• [DATASET EXCERPTS]:
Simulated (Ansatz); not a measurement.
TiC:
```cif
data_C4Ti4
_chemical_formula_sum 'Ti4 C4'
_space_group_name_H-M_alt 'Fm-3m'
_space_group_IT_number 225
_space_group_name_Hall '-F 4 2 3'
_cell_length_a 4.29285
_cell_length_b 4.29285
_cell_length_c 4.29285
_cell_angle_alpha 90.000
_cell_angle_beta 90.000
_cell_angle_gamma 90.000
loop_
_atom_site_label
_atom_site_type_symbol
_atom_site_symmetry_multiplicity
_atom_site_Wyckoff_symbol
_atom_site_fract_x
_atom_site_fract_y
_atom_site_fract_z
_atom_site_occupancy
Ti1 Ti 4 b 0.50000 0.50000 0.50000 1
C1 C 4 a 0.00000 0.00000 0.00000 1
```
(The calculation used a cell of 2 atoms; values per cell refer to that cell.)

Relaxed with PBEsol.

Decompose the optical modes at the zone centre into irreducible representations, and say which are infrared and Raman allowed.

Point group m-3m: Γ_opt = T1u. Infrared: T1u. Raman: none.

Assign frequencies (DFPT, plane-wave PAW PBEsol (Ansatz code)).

• [ACTION ITEM]: Every line of the material above is to be copied exactly.

• [WRITTEN ANSWER]:
Simulated (Ansatz); not a measurement.
TiC:
```cif
data_C4Ti4
_chemical_formula_sum 'Ti4 C4'
_space_group_name_H-M_alt 'Fm-3m'
_space_group_IT_number 225
_space_group_name_Hall '-F 4 2 3'
_cell_length_a 4.29285
_cell_length_b 4.29285
_cell_length_c 4.29285
_cell_angle_alpha 90.000
_cell_angle_beta 90.000
_cell_angle_gamma 90.000
loop_
_atom_site_label
_atom_site_type_symbol
_atom_site_symmetry_multiplicity
_atom_site_Wyckoff_symbol
_atom_site_fract_x
_atom_site_fract_y
_atom_site_fract_z
_atom_site_occupancy
Ti1 Ti 4 b 0.50000 0.50000 0.50000 1
C1 C 4 a 0.00000 0.00000 0.00000 1
```
(The calculation used a cell of 2 atoms; values per cell refer to that cell.)

Relaxed with PBEsol.

Decompose the optical modes at the zone centre into irreducible representations, and say which are infrared and Raman allowed.

Point group m-3m: Γ_opt = T1u. Infrared: T1u. Raman: none.

Assign frequencies (DFPT, plane-wave PAW PBEsol (Ansatz code)).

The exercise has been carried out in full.